START Supplied data

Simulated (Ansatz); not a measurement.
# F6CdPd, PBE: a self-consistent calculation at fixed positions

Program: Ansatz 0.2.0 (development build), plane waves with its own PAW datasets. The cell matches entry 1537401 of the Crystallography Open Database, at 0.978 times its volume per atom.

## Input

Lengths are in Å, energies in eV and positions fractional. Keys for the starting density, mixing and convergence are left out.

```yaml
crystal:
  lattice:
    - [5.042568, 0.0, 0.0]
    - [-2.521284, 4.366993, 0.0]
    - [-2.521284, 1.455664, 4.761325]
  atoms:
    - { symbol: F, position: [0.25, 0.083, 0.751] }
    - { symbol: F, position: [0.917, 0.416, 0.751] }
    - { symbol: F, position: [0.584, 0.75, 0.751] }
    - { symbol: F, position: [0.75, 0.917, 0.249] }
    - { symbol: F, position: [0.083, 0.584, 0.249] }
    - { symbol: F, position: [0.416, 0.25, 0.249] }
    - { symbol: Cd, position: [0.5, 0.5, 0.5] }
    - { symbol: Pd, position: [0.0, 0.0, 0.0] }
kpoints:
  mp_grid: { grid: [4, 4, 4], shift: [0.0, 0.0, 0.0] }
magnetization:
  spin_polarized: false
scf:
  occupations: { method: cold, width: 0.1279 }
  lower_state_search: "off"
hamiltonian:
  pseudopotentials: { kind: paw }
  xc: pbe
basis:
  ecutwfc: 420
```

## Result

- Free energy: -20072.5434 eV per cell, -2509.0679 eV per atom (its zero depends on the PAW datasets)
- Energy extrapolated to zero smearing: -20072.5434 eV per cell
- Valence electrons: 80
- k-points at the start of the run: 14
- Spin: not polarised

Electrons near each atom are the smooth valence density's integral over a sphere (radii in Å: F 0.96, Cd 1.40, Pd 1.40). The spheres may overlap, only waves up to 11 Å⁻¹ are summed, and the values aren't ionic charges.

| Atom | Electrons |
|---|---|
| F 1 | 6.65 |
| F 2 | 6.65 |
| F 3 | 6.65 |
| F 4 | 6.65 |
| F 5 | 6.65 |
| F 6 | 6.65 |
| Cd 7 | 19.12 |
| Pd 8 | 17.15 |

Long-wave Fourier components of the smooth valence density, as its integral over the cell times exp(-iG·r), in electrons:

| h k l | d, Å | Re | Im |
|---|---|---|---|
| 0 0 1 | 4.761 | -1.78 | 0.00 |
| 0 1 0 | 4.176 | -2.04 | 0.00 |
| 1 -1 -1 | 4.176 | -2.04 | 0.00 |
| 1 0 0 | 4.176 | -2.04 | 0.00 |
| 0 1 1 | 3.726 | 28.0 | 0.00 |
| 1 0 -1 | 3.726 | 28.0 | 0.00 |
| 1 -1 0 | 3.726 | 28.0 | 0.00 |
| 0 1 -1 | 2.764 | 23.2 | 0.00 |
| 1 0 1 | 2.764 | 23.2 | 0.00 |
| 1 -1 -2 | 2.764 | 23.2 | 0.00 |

END Supplied data

Looking at the records above, return exactly the lines from the line with "Atom | Electrons |" to the line with "Long-wave Fourier components", both ends included.

#### Answer box:
| Atom | Electrons |
|---|---|
| F 1 | 6.65 |
| F 2 | 6.65 |
| F 3 | 6.65 |
| F 4 | 6.65 |
| F 5 | 6.65 |
| F 6 | 6.65 |
| Cd 7 | 19.12 |
| Pd 8 | 17.15 |

Long-wave Fourier components of the smooth valence density, as its integral over the cell times exp(-iG·r), in electrons:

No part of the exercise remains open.